**SUPPLIED ENTRIES**
------------------------------------

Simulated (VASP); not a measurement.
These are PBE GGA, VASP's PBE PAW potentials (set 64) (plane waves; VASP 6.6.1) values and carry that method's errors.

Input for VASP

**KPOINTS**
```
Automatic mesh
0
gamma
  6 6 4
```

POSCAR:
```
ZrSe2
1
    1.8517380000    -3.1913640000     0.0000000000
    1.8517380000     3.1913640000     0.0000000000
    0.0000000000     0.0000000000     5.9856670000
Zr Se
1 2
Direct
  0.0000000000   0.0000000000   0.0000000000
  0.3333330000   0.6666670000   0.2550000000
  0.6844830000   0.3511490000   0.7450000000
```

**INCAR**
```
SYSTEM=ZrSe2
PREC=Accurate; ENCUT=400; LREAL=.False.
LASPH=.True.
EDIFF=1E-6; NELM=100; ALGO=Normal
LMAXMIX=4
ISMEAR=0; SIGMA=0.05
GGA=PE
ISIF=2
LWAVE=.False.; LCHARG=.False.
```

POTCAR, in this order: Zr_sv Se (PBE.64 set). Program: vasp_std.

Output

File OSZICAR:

------------------------------------

**TASK ITEM**
Print each line of the data exactly. Keep all of it.

**RESULT**
Simulated (VASP); not a measurement.
These are PBE GGA, VASP's PBE PAW potentials (set 64) (plane waves; VASP 6.6.1) values and carry that method's errors.

Input for VASP

**KPOINTS**
```
Automatic mesh
0
gamma
  6 6 4
```

POSCAR:
```
ZrSe2
1
    1.8517380000    -3.1913640000     0.0000000000
    1.8517380000     3.1913640000     0.0000000000
    0.0000000000     0.0000000000     5.9856670000
Zr Se
1 2
Direct
  0.0000000000   0.0000000000   0.0000000000
  0.3333330000   0.6666670000   0.2550000000
  0.6844830000   0.3511490000   0.7450000000
```

**INCAR**
```
SYSTEM=ZrSe2
PREC=Accurate; ENCUT=400; LREAL=.False.
LASPH=.True.
EDIFF=1E-6; NELM=100; ALGO=Normal
LMAXMIX=4
ISMEAR=0; SIGMA=0.05
GGA=PE
ISIF=2
LWAVE=.False.; LCHARG=.False.
```

POTCAR, in this order: Zr_sv Se (PBE.64 set). Program: vasp_std.

Output

File OSZICAR:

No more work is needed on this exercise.